— Work task —
Of all the entries below, retype only the lines from the one with "Question: Get the" through the one with "ρλ measures the", exactly as they appear.

--*--

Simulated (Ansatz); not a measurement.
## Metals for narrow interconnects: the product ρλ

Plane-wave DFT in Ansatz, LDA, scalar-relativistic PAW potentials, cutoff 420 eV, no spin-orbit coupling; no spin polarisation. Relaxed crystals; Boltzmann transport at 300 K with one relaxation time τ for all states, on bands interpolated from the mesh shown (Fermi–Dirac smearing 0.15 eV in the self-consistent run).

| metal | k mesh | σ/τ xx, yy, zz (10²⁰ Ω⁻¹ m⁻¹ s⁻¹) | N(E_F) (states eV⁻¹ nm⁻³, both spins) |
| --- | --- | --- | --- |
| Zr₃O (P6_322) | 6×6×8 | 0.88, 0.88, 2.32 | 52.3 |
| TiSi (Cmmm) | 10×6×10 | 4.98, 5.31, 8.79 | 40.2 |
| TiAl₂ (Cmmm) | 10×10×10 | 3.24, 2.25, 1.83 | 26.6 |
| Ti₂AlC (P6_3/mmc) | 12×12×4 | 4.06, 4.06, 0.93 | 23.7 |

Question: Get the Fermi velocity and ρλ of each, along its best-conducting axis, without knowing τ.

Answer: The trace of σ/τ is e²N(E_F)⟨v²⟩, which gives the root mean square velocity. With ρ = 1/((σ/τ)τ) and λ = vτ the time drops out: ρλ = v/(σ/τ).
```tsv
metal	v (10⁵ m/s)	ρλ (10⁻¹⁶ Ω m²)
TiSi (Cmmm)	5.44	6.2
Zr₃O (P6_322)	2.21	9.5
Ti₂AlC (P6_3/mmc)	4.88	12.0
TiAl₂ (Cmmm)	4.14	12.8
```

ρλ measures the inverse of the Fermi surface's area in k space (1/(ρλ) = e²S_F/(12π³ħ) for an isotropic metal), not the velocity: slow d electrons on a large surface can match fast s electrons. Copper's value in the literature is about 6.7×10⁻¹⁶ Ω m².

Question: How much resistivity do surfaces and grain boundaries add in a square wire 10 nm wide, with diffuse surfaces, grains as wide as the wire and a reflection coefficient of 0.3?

--*--

— Reply —
Question: Get the Fermi velocity and ρλ of each, along its best-conducting axis, without knowing τ.

Answer: The trace of σ/τ is e²N(E_F)⟨v²⟩, which gives the root mean square velocity. With ρ = 1/((σ/τ)τ) and λ = vτ the time drops out: ρλ = v/(σ/τ).
```tsv
metal	v (10⁵ m/s)	ρλ (10⁻¹⁶ Ω m²)
TiSi (Cmmm)	5.44	6.2
Zr₃O (P6_322)	2.21	9.5
Ti₂AlC (P6_3/mmc)	4.88	12.0
TiAl₂ (Cmmm)	4.14	12.8
```

ρλ measures the inverse of the Fermi surface's area in k space (1/(ρλ) = e²S_F/(12π³ħ) for an isotropic metal), not the velocity: slow d electrons on a large surface can match fast s electrons. Copper's value in the literature is about 6.7×10⁻¹⁶ Ω m².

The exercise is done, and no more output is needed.